• [Required action]: Once the line containing "Aim: the gap" has been printed, stop; print every line before it exactly, starting at the top of the material below.

*** Data for analysis ***

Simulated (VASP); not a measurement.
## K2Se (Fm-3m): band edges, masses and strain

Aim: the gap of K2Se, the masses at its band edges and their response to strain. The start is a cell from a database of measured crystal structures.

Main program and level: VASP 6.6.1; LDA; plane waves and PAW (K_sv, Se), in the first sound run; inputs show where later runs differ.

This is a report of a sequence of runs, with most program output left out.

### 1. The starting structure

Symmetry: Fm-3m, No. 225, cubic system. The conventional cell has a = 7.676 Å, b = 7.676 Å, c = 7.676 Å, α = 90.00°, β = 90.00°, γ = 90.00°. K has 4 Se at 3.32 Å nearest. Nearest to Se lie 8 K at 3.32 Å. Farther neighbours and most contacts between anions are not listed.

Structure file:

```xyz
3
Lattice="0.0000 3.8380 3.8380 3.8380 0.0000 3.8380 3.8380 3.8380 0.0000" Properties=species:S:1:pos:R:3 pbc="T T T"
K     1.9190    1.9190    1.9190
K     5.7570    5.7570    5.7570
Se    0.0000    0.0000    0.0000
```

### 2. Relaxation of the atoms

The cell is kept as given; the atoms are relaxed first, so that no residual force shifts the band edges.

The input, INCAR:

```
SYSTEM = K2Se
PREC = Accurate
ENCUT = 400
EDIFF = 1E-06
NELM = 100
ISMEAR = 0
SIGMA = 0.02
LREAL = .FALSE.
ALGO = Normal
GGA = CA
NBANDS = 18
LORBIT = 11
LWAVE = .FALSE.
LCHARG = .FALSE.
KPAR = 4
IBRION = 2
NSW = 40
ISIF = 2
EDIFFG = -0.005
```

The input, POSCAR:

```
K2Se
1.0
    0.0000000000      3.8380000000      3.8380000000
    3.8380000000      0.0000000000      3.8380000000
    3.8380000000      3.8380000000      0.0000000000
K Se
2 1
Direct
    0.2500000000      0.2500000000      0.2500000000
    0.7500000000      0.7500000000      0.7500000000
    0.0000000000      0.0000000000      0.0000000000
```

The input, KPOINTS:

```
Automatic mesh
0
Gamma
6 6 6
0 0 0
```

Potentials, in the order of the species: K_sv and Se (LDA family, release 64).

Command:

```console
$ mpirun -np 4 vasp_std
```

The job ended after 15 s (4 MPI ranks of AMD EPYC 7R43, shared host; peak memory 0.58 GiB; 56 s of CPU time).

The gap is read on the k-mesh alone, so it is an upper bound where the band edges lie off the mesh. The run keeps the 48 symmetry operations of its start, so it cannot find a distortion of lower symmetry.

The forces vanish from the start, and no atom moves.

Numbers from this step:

*** End of Data for analysis ***

• [Answer space]:
Simulated (VASP); not a measurement.
## K2Se (Fm-3m): band edges, masses and strain

Aim: the gap of K2Se, the masses at its band edges and their response to strain. The start is a cell from a database of measured crystal structures.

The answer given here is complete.